▶ [RECORD EXTRACTS]:
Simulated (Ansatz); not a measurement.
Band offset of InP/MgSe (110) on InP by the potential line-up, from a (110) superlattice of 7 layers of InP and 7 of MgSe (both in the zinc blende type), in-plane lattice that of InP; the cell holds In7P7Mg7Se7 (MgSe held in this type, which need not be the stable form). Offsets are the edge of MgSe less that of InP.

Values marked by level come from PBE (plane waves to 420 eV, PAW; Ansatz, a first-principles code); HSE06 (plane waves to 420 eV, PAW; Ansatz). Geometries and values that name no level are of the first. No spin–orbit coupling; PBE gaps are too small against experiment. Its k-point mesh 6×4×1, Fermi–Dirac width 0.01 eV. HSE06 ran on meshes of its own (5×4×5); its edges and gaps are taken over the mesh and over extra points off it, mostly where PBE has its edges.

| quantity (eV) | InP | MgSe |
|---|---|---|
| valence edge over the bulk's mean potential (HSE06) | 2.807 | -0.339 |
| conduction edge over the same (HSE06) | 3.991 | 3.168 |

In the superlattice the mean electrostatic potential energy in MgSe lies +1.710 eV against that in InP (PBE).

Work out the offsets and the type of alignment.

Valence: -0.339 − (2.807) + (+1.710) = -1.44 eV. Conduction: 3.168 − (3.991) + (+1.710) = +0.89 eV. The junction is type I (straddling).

▶ [WORK INSTRUCTION]:
Starting at the first line of the records above, please copy each line exactly until you reach the line containing "Work out the". Include that line and stop there.

▶ [YOUR SOLUTION]:
Simulated (Ansatz); not a measurement.
Band offset of InP/MgSe (110) on InP by the potential line-up, from a (110) superlattice of 7 layers of InP and 7 of MgSe (both in the zinc blende type), in-plane lattice that of InP; the cell holds In7P7Mg7Se7 (MgSe held in this type, which need not be the stable form). Offsets are the edge of MgSe less that of InP.

Values marked by level come from PBE (plane waves to 420 eV, PAW; Ansatz, a first-principles code); HSE06 (plane waves to 420 eV, PAW; Ansatz). Geometries and values that name no level are of the first. No spin–orbit coupling; PBE gaps are too small against experiment. Its k-point mesh 6×4×1, Fermi–Dirac width 0.01 eV. HSE06 ran on meshes of its own (5×4×5); its edges and gaps are taken over the mesh and over extra points off it, mostly where PBE has its edges.

| quantity (eV) | InP | MgSe |
|---|---|---|
| valence edge over the bulk's mean potential (HSE06) | 2.807 | -0.339 |
| conduction edge over the same (HSE06) | 3.991 | 3.168 |

In the superlattice the mean electrostatic potential energy in MgSe lies +1.710 eV against that in InP (PBE).

Work out the offsets and the type of alignment.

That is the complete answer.